*** Begin section ***

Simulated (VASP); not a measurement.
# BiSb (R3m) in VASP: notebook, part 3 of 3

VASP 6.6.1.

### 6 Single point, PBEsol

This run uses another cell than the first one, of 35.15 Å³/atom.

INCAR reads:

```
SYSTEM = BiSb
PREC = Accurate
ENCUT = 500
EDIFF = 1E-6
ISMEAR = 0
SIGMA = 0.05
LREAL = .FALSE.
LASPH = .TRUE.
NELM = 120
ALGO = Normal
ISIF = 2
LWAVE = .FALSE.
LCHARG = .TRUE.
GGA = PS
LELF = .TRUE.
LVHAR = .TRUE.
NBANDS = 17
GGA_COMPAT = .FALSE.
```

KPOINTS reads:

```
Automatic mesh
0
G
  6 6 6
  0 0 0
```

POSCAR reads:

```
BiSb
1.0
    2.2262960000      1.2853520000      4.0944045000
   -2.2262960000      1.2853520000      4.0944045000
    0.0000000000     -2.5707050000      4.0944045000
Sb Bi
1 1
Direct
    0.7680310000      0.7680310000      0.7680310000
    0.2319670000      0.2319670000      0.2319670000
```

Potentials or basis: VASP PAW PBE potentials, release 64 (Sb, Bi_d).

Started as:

*** End section ***

**ASSIGNMENT:**
Please transcribe the listing in its entirety, exactly.

**WRITTEN RESPONSE:**
Simulated (VASP); not a measurement.
# BiSb (R3m) in VASP: notebook, part 3 of 3

VASP 6.6.1.

### 6 Single point, PBEsol

This run uses another cell than the first one, of 35.15 Å³/atom.

INCAR reads:

```
SYSTEM = BiSb
PREC = Accurate
ENCUT = 500
EDIFF = 1E-6
ISMEAR = 0
SIGMA = 0.05
LREAL = .FALSE.
LASPH = .TRUE.
NELM = 120
ALGO = Normal
ISIF = 2
LWAVE = .FALSE.
LCHARG = .TRUE.
GGA = PS
LELF = .TRUE.
LVHAR = .TRUE.
NBANDS = 17
GGA_COMPAT = .FALSE.
```

KPOINTS reads:

```
Automatic mesh
0
G
  6 6 6
  0 0 0
```

POSCAR reads:

```
BiSb
1.0
    2.2262960000      1.2853520000      4.0944045000
   -2.2262960000      1.2853520000      4.0944045000
    0.0000000000     -2.5707050000      4.0944045000
Sb Bi
1 1
Direct
    0.7680310000      0.7680310000      0.7680310000
    0.2319670000      0.2319670000      0.2319670000
```

Potentials or basis: VASP PAW PBE potentials, release 64 (Sb, Bi_d).

Started as:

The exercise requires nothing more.